(DATA PROVIDED Opens)

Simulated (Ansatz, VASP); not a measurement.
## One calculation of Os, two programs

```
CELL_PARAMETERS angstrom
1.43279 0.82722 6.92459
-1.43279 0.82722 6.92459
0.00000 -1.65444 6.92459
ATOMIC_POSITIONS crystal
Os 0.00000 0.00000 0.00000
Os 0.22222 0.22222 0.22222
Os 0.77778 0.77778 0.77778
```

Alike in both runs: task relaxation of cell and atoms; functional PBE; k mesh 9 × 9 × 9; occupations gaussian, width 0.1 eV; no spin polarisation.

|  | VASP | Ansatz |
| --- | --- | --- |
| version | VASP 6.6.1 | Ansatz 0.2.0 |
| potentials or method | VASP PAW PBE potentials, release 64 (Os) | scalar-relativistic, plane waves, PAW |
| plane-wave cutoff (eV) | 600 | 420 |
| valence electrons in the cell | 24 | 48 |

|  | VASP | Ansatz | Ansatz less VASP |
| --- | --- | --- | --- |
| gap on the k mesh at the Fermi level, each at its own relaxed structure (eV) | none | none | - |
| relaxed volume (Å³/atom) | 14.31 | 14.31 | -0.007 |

(DATA PROVIDED Closes)

*REQUIRED ACTION:*
From the top of the material above, print every line exactly, ending with the line that holds "none | none | - |".

*TASK RESPONSE:*
Simulated (Ansatz, VASP); not a measurement.
## One calculation of Os, two programs

```
CELL_PARAMETERS angstrom
1.43279 0.82722 6.92459
-1.43279 0.82722 6.92459
0.00000 -1.65444 6.92459
ATOMIC_POSITIONS crystal
Os 0.00000 0.00000 0.00000
Os 0.22222 0.22222 0.22222
Os 0.77778 0.77778 0.77778
```

Alike in both runs: task relaxation of cell and atoms; functional PBE; k mesh 9 × 9 × 9; occupations gaussian, width 0.1 eV; no spin polarisation.

|  | VASP | Ansatz |
| --- | --- | --- |
| version | VASP 6.6.1 | Ansatz 0.2.0 |
| potentials or method | VASP PAW PBE potentials, release 64 (Os) | scalar-relativistic, plane waves, PAW |
| plane-wave cutoff (eV) | 600 | 420 |
| valence electrons in the cell | 24 | 48 |

|  | VASP | Ansatz | Ansatz less VASP |
| --- | --- | --- | --- |
| gap on the k mesh at the Fermi level, each at its own relaxed structure (eV) | none | none | - |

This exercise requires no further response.